*Work item:* Copy the lines exactly. Begin at the first line of the data and stop after the line with "Problem. Predict the final energy.".

*Supplied information:*
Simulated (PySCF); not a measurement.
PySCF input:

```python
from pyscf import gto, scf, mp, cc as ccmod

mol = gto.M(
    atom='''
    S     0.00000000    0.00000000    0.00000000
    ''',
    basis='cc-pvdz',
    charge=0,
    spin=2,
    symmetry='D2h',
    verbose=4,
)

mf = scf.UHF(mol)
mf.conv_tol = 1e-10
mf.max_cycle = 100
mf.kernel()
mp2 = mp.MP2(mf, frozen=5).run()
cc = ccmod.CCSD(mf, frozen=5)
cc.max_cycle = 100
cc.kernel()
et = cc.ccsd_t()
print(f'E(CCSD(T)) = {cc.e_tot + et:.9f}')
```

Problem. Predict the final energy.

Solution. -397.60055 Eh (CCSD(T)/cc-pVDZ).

*Answer space:*
Simulated (PySCF); not a measurement.
PySCF input:

```python
from pyscf import gto, scf, mp, cc as ccmod

mol = gto.M(
    atom='''
    S     0.00000000    0.00000000    0.00000000
    ''',
    basis='cc-pvdz',
    charge=0,
    spin=2,
    symmetry='D2h',
    verbose=4,
)

mf = scf.UHF(mol)
mf.conv_tol = 1e-10
mf.max_cycle = 100
mf.kernel()
mp2 = mp.MP2(mf, frozen=5).run()
cc = ccmod.CCSD(mf, frozen=5)
cc.max_cycle = 100
cc.kernel()
et = cc.ccsd_t()
print(f'E(CCSD(T)) = {cc.e_tot + et:.9f}')
```

Problem. Predict the final energy.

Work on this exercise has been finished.